- **ASSIGNED TASK**: Every entry needs to be given again exactly as it reads.

=== Begin Enclosure ===
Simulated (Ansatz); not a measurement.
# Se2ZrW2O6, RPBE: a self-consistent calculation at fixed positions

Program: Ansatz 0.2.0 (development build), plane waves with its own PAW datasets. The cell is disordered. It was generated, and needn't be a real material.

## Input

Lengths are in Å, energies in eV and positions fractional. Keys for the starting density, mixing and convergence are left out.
=== End Enclosure ===

- **ANSWER SECTION**:
Simulated (Ansatz); not a measurement.
# Se2ZrW2O6, RPBE: a self-consistent calculation at fixed positions

Program: Ansatz 0.2.0 (development build), plane waves with its own PAW datasets. The cell is disordered. It was generated, and needn't be a real material.

## Input

Lengths are in Å, energies in eV and positions fractional. Keys for the starting density, mixing and convergence are left out.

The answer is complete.